Material supplied>
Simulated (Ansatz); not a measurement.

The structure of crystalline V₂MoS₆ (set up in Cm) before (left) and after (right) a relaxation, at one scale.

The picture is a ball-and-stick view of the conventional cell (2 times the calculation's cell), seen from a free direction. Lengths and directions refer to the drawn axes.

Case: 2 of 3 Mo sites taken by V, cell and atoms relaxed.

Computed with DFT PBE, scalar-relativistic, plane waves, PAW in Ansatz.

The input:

Work request> The lines to copy run from the start of the records above through the line holding "Computed with DFT"; give them exactly, both ends included, and nothing else.

Written answer>
Simulated (Ansatz); not a measurement.

The structure of crystalline V₂MoS₆ (set up in Cm) before (left) and after (right) a relaxation, at one scale.

The picture is a ball-and-stick view of the conventional cell (2 times the calculation's cell), seen from a free direction. Lengths and directions refer to the drawn axes.

Case: 2 of 3 Mo sites taken by V, cell and atoms relaxed.

Computed with DFT PBE, scalar-relativistic, plane waves, PAW in Ansatz.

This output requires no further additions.